○ ○ ○
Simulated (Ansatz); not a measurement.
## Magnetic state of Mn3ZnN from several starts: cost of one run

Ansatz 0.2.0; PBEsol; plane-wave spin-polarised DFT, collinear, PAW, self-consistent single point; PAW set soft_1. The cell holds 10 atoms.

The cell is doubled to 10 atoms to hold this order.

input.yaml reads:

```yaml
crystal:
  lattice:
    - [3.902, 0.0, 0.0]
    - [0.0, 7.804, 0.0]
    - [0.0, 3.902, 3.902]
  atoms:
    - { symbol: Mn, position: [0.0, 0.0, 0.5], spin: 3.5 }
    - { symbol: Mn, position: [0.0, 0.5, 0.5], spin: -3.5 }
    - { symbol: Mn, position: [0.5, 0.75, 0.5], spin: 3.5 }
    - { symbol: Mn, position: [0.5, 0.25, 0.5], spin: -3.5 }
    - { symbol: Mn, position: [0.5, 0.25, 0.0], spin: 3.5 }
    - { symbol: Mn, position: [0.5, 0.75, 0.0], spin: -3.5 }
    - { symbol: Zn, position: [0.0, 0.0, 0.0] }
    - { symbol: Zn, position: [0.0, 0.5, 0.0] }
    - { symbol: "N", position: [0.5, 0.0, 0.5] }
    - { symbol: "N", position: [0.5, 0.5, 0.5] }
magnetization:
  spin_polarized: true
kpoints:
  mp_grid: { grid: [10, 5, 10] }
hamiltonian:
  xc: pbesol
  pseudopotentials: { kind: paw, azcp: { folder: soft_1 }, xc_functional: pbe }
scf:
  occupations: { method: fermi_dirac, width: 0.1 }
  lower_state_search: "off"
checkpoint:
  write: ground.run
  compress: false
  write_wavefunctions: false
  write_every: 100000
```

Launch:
○ ○ ○

▶ Work order: Lines from the start of the entries through the one containing "Ansatz 0.2.0; PBEsol;" are to be set down again exactly, both ends included.

▶ Response area:
Simulated (Ansatz); not a measurement.
## Magnetic state of Mn3ZnN from several starts: cost of one run

Ansatz 0.2.0; PBEsol; plane-wave spin-polarised DFT, collinear, PAW, self-consistent single point; PAW set soft_1. The cell holds 10 atoms.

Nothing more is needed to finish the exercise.